◇ ◇ ◇

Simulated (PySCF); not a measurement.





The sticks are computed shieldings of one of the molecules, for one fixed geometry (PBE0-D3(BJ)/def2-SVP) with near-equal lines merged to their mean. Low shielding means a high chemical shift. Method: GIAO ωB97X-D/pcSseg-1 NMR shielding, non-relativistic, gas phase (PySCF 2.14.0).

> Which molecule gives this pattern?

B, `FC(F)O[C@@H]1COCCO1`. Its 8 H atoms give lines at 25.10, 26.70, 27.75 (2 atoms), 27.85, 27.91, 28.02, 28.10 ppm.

◇ ◇ ◇

### Exercise
What is needed is a verbatim copy of every line in the records above from the one containing "The sticks are" down to the one containing "gives this pattern?", both included, and nothing more.

### Reply
The sticks are computed shieldings of one of the molecules, for one fixed geometry (PBE0-D3(BJ)/def2-SVP) with near-equal lines merged to their mean. Low shielding means a high chemical shift. Method: GIAO ωB97X-D/pcSseg-1 NMR shielding, non-relativistic, gas phase (PySCF 2.14.0).

> Which molecule gives this pattern?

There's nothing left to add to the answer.